- **EXERCISE DATA**:
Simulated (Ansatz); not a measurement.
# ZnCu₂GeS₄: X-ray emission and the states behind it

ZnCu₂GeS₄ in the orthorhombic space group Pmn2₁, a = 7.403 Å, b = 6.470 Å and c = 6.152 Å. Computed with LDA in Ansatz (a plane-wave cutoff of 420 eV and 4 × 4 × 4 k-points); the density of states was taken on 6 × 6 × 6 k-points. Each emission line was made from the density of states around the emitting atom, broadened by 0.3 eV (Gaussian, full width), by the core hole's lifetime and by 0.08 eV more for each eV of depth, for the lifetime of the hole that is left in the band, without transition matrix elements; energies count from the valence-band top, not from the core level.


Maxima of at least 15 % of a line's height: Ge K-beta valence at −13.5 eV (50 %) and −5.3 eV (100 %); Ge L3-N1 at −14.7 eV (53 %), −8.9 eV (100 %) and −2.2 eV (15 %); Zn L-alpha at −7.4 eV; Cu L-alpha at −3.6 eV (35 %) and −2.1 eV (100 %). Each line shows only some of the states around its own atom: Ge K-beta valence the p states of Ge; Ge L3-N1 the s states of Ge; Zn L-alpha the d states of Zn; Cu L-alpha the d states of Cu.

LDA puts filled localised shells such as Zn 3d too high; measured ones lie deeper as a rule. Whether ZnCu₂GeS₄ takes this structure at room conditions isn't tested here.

- **REQUIRED ACTION**:
Return only the lines from the beginning of the material up to and including the line with "Maxima of at", exactly as written.

- **EXERCISE ANSWER**:
Simulated (Ansatz); not a measurement.
# ZnCu₂GeS₄: X-ray emission and the states behind it

ZnCu₂GeS₄ in the orthorhombic space group Pmn2₁, a = 7.403 Å, b = 6.470 Å and c = 6.152 Å. Computed with LDA in Ansatz (a plane-wave cutoff of 420 eV and 4 × 4 × 4 k-points); the density of states was taken on 6 × 6 × 6 k-points. Each emission line was made from the density of states around the emitting atom, broadened by 0.3 eV (Gaussian, full width), by the core hole's lifetime and by 0.08 eV more for each eV of depth, for the lifetime of the hole that is left in the band, without transition matrix elements; energies count from the valence-band top, not from the core level.


Maxima of at least 15 % of a line's height: Ge K-beta valence at −13.5 eV (50 %) and −5.3 eV (100 %); Ge L3-N1 at −14.7 eV (53 %), −8.9 eV (100 %) and −2.2 eV (15 %); Zn L-alpha at −7.4 eV; Cu L-alpha at −3.6 eV (35 %) and −2.1 eV (100 %). Each line shows only some of the states around its own atom: Ge K-beta valence the p states of Ge; Ge L3-N1 the s states of Ge; Zn L-alpha the d states of Zn; Cu L-alpha the d states of Cu.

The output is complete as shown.